DATA SECTION START

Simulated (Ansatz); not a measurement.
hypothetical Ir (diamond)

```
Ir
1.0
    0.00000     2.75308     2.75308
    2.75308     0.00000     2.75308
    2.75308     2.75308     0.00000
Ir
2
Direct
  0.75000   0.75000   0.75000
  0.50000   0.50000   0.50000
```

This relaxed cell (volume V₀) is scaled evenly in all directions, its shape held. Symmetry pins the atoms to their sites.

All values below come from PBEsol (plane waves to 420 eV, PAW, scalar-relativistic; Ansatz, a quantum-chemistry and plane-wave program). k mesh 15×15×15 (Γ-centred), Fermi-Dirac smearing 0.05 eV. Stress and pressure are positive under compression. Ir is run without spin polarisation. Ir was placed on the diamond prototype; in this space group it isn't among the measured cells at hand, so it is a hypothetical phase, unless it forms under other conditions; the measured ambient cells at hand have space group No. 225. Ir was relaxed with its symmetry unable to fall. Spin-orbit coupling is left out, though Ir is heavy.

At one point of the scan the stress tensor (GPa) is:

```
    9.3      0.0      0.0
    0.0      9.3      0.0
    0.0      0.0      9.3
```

DATA SECTION END

ASSIGNMENT:
From the records above, please extract every line and repeat it exactly.

PROBLEM SOLUTION:
Simulated (Ansatz); not a measurement.
hypothetical Ir (diamond)

```
Ir
1.0
    0.00000     2.75308     2.75308
    2.75308     0.00000     2.75308
    2.75308     2.75308     0.00000
Ir
2
Direct
  0.75000   0.75000   0.75000
  0.50000   0.50000   0.50000
```

This relaxed cell (volume V₀) is scaled evenly in all directions, its shape held. Symmetry pins the atoms to their sites.

All values below come from PBEsol (plane waves to 420 eV, PAW, scalar-relativistic; Ansatz, a quantum-chemistry and plane-wave program). k mesh 15×15×15 (Γ-centred), Fermi-Dirac smearing 0.05 eV. Stress and pressure are positive under compression. Ir is run without spin polarisation. Ir was placed on the diamond prototype; in this space group it isn't among the measured cells at hand, so it is a hypothetical phase, unless it forms under other conditions; the measured ambient cells at hand have space group No. 225. Ir was relaxed with its symmetry unable to fall. Spin-orbit coupling is left out, though Ir is heavy.

At one point of the scan the stress tensor (GPa) is:

```
    9.3      0.0      0.0
    0.0      9.3      0.0
    0.0      0.0      9.3
```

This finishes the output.